* _Supplied records_
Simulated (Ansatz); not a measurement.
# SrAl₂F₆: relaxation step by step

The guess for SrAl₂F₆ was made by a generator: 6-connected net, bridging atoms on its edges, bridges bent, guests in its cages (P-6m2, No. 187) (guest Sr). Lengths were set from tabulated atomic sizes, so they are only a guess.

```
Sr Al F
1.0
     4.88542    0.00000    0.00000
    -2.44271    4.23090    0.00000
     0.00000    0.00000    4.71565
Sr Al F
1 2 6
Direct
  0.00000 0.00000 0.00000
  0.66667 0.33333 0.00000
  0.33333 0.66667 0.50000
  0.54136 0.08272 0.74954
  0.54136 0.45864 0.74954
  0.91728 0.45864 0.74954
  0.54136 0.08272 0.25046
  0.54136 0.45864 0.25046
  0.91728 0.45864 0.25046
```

* _Brief_
Could you write out all the data exactly as it is given?

* _Exercise solution_
Simulated (Ansatz); not a measurement.
# SrAl₂F₆: relaxation step by step

The guess for SrAl₂F₆ was made by a generator: 6-connected net, bridging atoms on its edges, bridges bent, guests in its cages (P-6m2, No. 187) (guest Sr). Lengths were set from tabulated atomic sizes, so they are only a guess.

```
Sr Al F
1.0
     4.88542    0.00000    0.00000
    -2.44271    4.23090    0.00000
     0.00000    0.00000    4.71565
Sr Al F
1 2 6
Direct
  0.00000 0.00000 0.00000
  0.66667 0.33333 0.00000
  0.33333 0.66667 0.50000
  0.54136 0.08272 0.74954
  0.54136 0.45864 0.74954
  0.91728 0.45864 0.74954
  0.54136 0.08272 0.25046
  0.54136 0.45864 0.25046
  0.91728 0.45864 0.25046
```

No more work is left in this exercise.